Information supplied
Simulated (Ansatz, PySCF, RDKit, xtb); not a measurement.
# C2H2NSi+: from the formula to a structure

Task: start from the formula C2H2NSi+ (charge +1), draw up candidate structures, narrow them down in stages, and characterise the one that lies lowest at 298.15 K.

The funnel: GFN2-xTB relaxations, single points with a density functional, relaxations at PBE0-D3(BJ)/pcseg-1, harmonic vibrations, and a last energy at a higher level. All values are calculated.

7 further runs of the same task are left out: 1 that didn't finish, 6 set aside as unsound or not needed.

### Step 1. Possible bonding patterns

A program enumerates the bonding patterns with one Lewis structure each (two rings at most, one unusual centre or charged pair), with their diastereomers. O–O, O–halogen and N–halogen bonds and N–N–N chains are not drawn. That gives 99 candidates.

Action item
A faithful, word-for-word copy of the data is the expected answer.

Reply
Simulated (Ansatz, PySCF, RDKit, xtb); not a measurement.
# C2H2NSi+: from the formula to a structure

Task: start from the formula C2H2NSi+ (charge +1), draw up candidate structures, narrow them down in stages, and characterise the one that lies lowest at 298.15 K.

The funnel: GFN2-xTB relaxations, single points with a density functional, relaxations at PBE0-D3(BJ)/pcseg-1, harmonic vibrations, and a last energy at a higher level. All values are calculated.

7 further runs of the same task are left out: 1 that didn't finish, 6 set aside as unsound or not needed.

### Step 1. Possible bonding patterns

A program enumerates the bonding patterns with one Lewis structure each (two rings at most, one unusual centre or charged pair), with their diastereomers. O–O, O–halogen and N–halogen bonds and N–N–N chains are not drawn. That gives 99 candidates.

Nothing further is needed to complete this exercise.